+---+

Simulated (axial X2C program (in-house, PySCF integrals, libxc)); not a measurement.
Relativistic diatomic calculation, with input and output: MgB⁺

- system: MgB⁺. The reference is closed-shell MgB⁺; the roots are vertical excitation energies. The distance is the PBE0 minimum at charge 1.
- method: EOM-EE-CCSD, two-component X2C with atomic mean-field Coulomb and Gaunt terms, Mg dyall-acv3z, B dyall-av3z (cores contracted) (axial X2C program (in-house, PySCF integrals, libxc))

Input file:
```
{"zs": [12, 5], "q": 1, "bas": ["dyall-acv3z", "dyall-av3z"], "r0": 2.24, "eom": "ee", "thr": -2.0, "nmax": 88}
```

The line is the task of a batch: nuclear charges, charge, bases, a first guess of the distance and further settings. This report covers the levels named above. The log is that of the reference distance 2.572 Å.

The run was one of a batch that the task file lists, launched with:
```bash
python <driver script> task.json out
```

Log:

+---+

▶ [WORK ORDER] Would you retype exactly the lines above, from the line with "Relativistic diatomic calculation, with" to the line with "- system: MgB⁺.", with both end lines kept and nothing more?

▶ [RESPONSE AREA]
Relativistic diatomic calculation, with input and output: MgB⁺

- system: MgB⁺. The reference is closed-shell MgB⁺; the roots are vertical excitation energies. The distance is the PBE0 minimum at charge 1.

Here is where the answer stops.